Exercise -
The lines from the top of the data down to the line with "(B) HF3Si (SMILES F[SiH](F)F)" should be repeated exactly, both ends included.

Information given -
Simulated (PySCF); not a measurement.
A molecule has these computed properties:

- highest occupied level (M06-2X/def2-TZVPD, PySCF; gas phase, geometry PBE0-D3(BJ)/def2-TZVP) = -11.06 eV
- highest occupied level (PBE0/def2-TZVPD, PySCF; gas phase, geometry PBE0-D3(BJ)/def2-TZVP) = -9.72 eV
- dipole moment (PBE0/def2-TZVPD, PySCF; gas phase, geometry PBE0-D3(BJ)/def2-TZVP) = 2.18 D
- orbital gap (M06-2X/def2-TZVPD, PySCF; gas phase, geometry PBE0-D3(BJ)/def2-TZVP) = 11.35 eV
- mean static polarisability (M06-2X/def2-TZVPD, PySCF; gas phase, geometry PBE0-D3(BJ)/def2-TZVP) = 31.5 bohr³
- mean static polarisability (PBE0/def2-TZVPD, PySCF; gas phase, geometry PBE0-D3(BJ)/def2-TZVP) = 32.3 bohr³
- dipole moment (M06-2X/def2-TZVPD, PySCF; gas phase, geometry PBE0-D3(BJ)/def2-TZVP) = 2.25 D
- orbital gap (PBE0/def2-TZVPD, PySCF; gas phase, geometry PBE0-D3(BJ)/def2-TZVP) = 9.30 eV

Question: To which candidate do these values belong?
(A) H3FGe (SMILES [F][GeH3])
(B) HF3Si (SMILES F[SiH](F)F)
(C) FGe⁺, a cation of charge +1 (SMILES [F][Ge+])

Your response -
Simulated (PySCF); not a measurement.
A molecule has these computed properties:

- highest occupied level (M06-2X/def2-TZVPD, PySCF; gas phase, geometry PBE0-D3(BJ)/def2-TZVP) = -11.06 eV
- highest occupied level (PBE0/def2-TZVPD, PySCF; gas phase, geometry PBE0-D3(BJ)/def2-TZVP) = -9.72 eV
- dipole moment (PBE0/def2-TZVPD, PySCF; gas phase, geometry PBE0-D3(BJ)/def2-TZVP) = 2.18 D
- orbital gap (M06-2X/def2-TZVPD, PySCF; gas phase, geometry PBE0-D3(BJ)/def2-TZVP) = 11.35 eV
- mean static polarisability (M06-2X/def2-TZVPD, PySCF; gas phase, geometry PBE0-D3(BJ)/def2-TZVP) = 31.5 bohr³
- mean static polarisability (PBE0/def2-TZVPD, PySCF; gas phase, geometry PBE0-D3(BJ)/def2-TZVP) = 32.3 bohr³
- dipole moment (M06-2X/def2-TZVPD, PySCF; gas phase, geometry PBE0-D3(BJ)/def2-TZVP) = 2.25 D
- orbital gap (PBE0/def2-TZVPD, PySCF; gas phase, geometry PBE0-D3(BJ)/def2-TZVP) = 9.30 eV

Question: To which candidate do these values belong?
(A) H3FGe (SMILES [F][GeH3])
(B) HF3Si (SMILES F[SiH](F)F)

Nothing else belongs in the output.